● BRIEF
Every line of the data below is to be retyped exactly.

● SUPPLIED ENTRIES
----------------------------------------

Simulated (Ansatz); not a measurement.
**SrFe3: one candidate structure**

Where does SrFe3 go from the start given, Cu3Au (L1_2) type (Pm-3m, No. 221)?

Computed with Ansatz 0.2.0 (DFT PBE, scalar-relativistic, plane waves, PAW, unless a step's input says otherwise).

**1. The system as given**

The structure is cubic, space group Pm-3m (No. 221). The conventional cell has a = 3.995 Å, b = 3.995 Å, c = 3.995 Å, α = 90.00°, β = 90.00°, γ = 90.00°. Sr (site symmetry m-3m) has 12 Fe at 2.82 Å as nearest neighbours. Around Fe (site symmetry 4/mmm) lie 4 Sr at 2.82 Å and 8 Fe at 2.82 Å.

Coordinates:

----------------------------------------

● PROBLEM SOLUTION
Simulated (Ansatz); not a measurement.
**SrFe3: one candidate structure**

Where does SrFe3 go from the start given, Cu3Au (L1_2) type (Pm-3m, No. 221)?

Computed with Ansatz 0.2.0 (DFT PBE, scalar-relativistic, plane waves, PAW, unless a step's input says otherwise).

**1. The system as given**

The structure is cubic, space group Pm-3m (No. 221). The conventional cell has a = 3.995 Å, b = 3.995 Å, c = 3.995 Å, α = 90.00°, β = 90.00°, γ = 90.00°. Sr (site symmetry m-3m) has 12 Fe at 2.82 Å as nearest neighbours. Around Fe (site symmetry 4/mmm) lie 4 Sr at 2.82 Å and 8 Fe at 2.82 Å.

Coordinates:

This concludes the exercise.